Once the data has been read, print it back in full, exactly.

_____

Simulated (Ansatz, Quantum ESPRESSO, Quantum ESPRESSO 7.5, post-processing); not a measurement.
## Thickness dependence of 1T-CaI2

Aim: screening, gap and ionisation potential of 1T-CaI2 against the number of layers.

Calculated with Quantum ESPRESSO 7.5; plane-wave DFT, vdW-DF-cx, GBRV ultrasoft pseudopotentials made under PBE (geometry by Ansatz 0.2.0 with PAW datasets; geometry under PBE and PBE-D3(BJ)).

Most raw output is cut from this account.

_____

__Task solution__
Simulated (Ansatz, Quantum ESPRESSO, Quantum ESPRESSO 7.5, post-processing); not a measurement.
## Thickness dependence of 1T-CaI2

Aim: screening, gap and ionisation potential of 1T-CaI2 against the number of layers.

Calculated with Quantum ESPRESSO 7.5; plane-wave DFT, vdW-DF-cx, GBRV ultrasoft pseudopotentials made under PBE (geometry by Ansatz 0.2.0 with PAW datasets; geometry under PBE and PBE-D3(BJ)).

Most raw output is cut from this account.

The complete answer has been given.